### DATA SHOWN
==================================================
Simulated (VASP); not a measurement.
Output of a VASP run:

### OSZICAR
==================================================

The answer is the records above restated word for word from their opening line through the line that holds "Output of a", both included, and nothing else.

### ANSWER SPACE
Simulated (VASP); not a measurement.
Output of a VASP run:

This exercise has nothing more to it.